━━━━━ DATASET CONTENT
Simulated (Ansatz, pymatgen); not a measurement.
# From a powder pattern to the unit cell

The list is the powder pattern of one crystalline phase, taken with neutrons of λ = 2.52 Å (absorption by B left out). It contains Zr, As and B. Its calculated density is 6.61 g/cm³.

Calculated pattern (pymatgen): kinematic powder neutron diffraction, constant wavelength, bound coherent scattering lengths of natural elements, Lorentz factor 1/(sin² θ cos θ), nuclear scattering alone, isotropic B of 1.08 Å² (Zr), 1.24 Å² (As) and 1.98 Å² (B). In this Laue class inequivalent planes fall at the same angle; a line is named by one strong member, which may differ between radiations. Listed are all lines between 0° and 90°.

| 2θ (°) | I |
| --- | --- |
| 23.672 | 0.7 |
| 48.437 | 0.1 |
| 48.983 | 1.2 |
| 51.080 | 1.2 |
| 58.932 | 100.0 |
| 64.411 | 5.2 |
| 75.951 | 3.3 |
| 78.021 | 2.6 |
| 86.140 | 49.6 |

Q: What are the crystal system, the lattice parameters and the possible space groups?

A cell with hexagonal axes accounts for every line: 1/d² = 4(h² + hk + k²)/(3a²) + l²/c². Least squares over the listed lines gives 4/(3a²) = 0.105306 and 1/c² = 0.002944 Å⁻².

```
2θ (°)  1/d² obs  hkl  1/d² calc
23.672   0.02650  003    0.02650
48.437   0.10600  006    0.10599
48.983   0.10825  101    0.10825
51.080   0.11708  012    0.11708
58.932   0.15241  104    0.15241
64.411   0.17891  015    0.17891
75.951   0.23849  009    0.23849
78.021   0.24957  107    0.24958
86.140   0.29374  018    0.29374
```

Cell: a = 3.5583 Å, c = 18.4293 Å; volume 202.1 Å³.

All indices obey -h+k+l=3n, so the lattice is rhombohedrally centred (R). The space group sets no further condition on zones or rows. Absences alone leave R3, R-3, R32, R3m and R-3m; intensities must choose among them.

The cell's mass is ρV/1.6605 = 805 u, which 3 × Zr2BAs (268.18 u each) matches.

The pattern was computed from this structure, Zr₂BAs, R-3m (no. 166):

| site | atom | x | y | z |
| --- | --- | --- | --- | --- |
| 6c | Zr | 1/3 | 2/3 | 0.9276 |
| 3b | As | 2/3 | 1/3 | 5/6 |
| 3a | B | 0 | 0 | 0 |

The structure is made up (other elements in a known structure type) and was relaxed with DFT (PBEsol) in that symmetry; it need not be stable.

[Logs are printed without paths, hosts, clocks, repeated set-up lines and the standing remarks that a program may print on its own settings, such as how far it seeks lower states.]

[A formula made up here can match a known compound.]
━━━━━━━━━━

ASSIGNMENT: Copy the records above exactly, beginning at the line that contains "48.437 | 0.1 |" and stopping after the line that contains "All indices obey".

ANSWER BOX:
| 48.437 | 0.1 |
| 48.983 | 1.2 |
| 51.080 | 1.2 |
| 58.932 | 100.0 |
| 64.411 | 5.2 |
| 75.951 | 3.3 |
| 78.021 | 2.6 |
| 86.140 | 49.6 |

Q: What are the crystal system, the lattice parameters and the possible space groups?

A cell with hexagonal axes accounts for every line: 1/d² = 4(h² + hk + k²)/(3a²) + l²/c². Least squares over the listed lines gives 4/(3a²) = 0.105306 and 1/c² = 0.002944 Å⁻².

```
2θ (°)  1/d² obs  hkl  1/d² calc
23.672   0.02650  003    0.02650
48.437   0.10600  006    0.10599
48.983   0.10825  101    0.10825
51.080   0.11708  012    0.11708
58.932   0.15241  104    0.15241
64.411   0.17891  015    0.17891
75.951   0.23849  009    0.23849
78.021   0.24957  107    0.24958
86.140   0.29374  018    0.29374
```

Cell: a = 3.5583 Å, c = 18.4293 Å; volume 202.1 Å³.

All indices obey -h+k+l=3n, so the lattice is rhombohedrally centred (R). The space group sets no further condition on zones or rows. Absences alone leave R3, R-3, R32, R3m and R-3m; intensities must choose among them.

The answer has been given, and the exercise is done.